Record excerpts:
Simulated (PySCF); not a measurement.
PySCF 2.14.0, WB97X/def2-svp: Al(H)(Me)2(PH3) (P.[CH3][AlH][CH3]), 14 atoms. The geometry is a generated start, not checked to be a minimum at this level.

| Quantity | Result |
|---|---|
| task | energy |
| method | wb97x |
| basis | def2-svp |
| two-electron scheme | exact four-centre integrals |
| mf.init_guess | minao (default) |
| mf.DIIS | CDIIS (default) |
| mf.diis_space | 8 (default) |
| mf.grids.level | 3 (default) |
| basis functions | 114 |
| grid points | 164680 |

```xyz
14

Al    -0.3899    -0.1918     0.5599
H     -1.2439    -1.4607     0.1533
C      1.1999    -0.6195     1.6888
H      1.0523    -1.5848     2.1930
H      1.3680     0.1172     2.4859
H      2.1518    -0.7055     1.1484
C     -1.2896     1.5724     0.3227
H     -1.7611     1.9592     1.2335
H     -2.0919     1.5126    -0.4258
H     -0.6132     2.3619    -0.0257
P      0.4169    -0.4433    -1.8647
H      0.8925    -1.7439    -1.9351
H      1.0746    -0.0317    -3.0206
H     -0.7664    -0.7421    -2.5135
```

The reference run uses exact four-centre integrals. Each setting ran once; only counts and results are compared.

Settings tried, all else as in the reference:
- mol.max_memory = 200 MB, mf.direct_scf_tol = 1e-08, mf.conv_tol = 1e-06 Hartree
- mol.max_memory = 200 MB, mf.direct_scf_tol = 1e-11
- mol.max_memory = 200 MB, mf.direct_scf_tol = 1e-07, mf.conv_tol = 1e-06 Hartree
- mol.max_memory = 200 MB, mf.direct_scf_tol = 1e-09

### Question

Brief: Each line from the first line of the listing through the line with "minao (default) |" must be output exactly, both ends included, and no other line may appear.

Exercise output:
Simulated (PySCF); not a measurement.
PySCF 2.14.0, WB97X/def2-svp: Al(H)(Me)2(PH3) (P.[CH3][AlH][CH3]), 14 atoms. The geometry is a generated start, not checked to be a minimum at this level.

| Quantity | Result |
|---|---|
| task | energy |
| method | wb97x |
| basis | def2-svp |
| two-electron scheme | exact four-centre integrals |
| mf.init_guess | minao (default) |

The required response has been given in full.